--- DATA FOR REVIEW ---
::::::::::

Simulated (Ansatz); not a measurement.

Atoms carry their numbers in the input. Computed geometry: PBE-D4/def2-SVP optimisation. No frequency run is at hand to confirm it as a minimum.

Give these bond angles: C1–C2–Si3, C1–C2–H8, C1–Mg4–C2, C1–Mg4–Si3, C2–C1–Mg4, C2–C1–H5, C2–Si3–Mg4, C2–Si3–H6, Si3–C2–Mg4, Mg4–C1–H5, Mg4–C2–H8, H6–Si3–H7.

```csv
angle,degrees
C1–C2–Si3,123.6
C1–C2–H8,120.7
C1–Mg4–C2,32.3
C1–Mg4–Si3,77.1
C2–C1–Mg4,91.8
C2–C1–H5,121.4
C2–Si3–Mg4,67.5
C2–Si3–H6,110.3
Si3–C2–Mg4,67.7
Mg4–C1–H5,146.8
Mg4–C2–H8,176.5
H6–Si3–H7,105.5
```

::::::::::

--- WORK TASK ---
With the first line of the records as the start and the line holding "Atoms carry their" as the end, please copy exactly those lines and no others.

--- RESPONSE ---
Simulated (Ansatz); not a measurement.

Atoms carry their numbers in the input. Computed geometry: PBE-D4/def2-SVP optimisation. No frequency run is at hand to confirm it as a minimum.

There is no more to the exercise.